[ACTIVITY]: Repeat the entries exactly as they stand.

RECORDED INFORMATION Block Start

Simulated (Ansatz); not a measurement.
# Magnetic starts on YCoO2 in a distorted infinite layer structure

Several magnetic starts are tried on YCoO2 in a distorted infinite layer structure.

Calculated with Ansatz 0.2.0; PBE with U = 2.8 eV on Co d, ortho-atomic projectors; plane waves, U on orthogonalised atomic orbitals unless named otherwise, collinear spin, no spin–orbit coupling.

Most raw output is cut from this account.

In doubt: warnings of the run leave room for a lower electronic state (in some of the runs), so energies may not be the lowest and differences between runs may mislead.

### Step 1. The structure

RECORDED INFORMATION Block End

[EXERCISE RESPONSE]:
Simulated (Ansatz); not a measurement.
# Magnetic starts on YCoO2 in a distorted infinite layer structure

Several magnetic starts are tried on YCoO2 in a distorted infinite layer structure.

Calculated with Ansatz 0.2.0; PBE with U = 2.8 eV on Co d, ortho-atomic projectors; plane waves, U on orthogonalised atomic orbitals unless named otherwise, collinear spin, no spin–orbit coupling.

Most raw output is cut from this account.

In doubt: warnings of the run leave room for a lower electronic state (in some of the runs), so energies may not be the lowest and differences between runs may mislead.

### Step 1. The structure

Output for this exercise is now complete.